Line by line, retype the material below exactly, from its first line up to and including the one holding "Solution. Gap 0.46".

***

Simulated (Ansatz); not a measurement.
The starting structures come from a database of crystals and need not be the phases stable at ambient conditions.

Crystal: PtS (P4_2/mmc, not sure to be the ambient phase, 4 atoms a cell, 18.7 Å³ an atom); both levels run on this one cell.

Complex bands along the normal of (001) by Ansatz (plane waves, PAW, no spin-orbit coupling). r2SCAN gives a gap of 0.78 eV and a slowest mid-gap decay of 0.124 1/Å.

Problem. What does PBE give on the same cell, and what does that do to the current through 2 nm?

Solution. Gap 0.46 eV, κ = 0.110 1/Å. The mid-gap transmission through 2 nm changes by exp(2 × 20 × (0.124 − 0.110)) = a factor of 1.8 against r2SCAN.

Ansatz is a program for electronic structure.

***

> [Written solution]:
Simulated (Ansatz); not a measurement.
The starting structures come from a database of crystals and need not be the phases stable at ambient conditions.

Crystal: PtS (P4_2/mmc, not sure to be the ambient phase, 4 atoms a cell, 18.7 Å³ an atom); both levels run on this one cell.

Complex bands along the normal of (001) by Ansatz (plane waves, PAW, no spin-orbit coupling). r2SCAN gives a gap of 0.78 eV and a slowest mid-gap decay of 0.124 1/Å.

Problem. What does PBE give on the same cell, and what does that do to the current through 2 nm?

Solution. Gap 0.46 eV, κ = 0.110 1/Å. The mid-gap transmission through 2 nm changes by exp(2 × 20 × (0.124 − 0.110)) = a factor of 1.8 against r2SCAN.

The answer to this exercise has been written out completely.